################
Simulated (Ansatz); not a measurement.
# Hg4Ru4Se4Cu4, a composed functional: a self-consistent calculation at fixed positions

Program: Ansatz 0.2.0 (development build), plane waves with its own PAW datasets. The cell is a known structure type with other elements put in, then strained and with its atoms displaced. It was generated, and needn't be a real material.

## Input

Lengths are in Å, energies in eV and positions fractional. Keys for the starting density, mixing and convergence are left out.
################

• [ASSIGNED TASK] Restate the whole listing word for word so that no line differs from the original.

• [TASK RESPONSE]
Simulated (Ansatz); not a measurement.
# Hg4Ru4Se4Cu4, a composed functional: a self-consistent calculation at fixed positions

Program: Ansatz 0.2.0 (development build), plane waves with its own PAW datasets. The cell is a known structure type with other elements put in, then strained and with its atoms displaced. It was generated, and needn't be a real material.

## Input

Lengths are in Å, energies in eV and positions fractional. Keys for the starting density, mixing and convergence are left out.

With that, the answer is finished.